WORK INSTRUCTION: Below are the records; output them exactly from the first line through the line with "Answer. 0.70 eV.", stopping there.

INFORMATION:
-----
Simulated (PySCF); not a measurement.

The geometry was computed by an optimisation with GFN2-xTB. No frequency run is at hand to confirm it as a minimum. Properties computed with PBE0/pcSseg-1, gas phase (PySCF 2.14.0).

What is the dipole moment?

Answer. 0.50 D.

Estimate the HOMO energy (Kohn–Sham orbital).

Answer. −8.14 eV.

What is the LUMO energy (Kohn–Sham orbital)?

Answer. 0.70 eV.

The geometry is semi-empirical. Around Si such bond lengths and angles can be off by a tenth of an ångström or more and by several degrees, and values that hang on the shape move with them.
-----

ANSWER SECTION:
Simulated (PySCF); not a measurement.

The geometry was computed by an optimisation with GFN2-xTB. No frequency run is at hand to confirm it as a minimum. Properties computed with PBE0/pcSseg-1, gas phase (PySCF 2.14.0).

What is the dipole moment?

Answer. 0.50 D.

Estimate the HOMO energy (Kohn–Sham orbital).

Answer. −8.14 eV.

What is the LUMO energy (Kohn–Sham orbital)?

Answer. 0.70 eV.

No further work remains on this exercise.